------------------------------

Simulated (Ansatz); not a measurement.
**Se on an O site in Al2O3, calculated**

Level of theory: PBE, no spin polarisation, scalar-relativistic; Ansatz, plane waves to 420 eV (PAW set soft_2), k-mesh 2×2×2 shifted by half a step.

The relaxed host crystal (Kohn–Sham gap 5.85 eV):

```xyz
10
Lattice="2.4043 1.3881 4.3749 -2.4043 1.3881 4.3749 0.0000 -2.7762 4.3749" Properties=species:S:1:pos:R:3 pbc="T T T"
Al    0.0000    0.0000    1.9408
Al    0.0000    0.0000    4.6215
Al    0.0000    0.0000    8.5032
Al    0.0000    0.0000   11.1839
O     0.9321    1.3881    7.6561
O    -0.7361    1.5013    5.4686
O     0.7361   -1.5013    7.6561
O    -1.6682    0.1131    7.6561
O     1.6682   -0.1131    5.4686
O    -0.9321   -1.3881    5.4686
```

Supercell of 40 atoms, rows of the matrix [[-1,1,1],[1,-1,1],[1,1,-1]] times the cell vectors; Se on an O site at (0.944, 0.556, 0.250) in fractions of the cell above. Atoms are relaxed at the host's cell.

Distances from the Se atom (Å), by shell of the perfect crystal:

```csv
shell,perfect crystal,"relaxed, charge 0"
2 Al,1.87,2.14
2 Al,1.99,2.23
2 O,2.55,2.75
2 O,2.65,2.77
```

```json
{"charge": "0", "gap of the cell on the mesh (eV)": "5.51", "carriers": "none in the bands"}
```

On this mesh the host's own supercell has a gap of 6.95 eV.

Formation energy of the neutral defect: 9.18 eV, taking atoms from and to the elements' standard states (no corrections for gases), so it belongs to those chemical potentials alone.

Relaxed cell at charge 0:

------------------------------

*Work order*:
Would you print exactly and only the lines of the material above that run from the line with "The relaxed host" through the line with "Formation energy of", both included?

*Response area*:
The relaxed host crystal (Kohn–Sham gap 5.85 eV):

```xyz
10
Lattice="2.4043 1.3881 4.3749 -2.4043 1.3881 4.3749 0.0000 -2.7762 4.3749" Properties=species:S:1:pos:R:3 pbc="T T T"
Al    0.0000    0.0000    1.9408
Al    0.0000    0.0000    4.6215
Al    0.0000    0.0000    8.5032
Al    0.0000    0.0000   11.1839
O     0.9321    1.3881    7.6561
O    -0.7361    1.5013    5.4686
O     0.7361   -1.5013    7.6561
O    -1.6682    0.1131    7.6561
O     1.6682   -0.1131    5.4686
O    -0.9321   -1.3881    5.4686
```

Supercell of 40 atoms, rows of the matrix [[-1,1,1],[1,-1,1],[1,1,-1]] times the cell vectors; Se on an O site at (0.944, 0.556, 0.250) in fractions of the cell above. Atoms are relaxed at the host's cell.

Distances from the Se atom (Å), by shell of the perfect crystal:

```csv
shell,perfect crystal,"relaxed, charge 0"
2 Al,1.87,2.14
2 Al,1.99,2.23
2 O,2.55,2.75
2 O,2.65,2.77
```

```json
{"charge": "0", "gap of the cell on the mesh (eV)": "5.51", "carriers": "none in the bands"}
```

On this mesh the host's own supercell has a gap of 6.95 eV.

Formation energy of the neutral defect: 9.18 eV, taking atoms from and to the elements' standard states (no corrections for gases), so it belongs to those chemical potentials alone.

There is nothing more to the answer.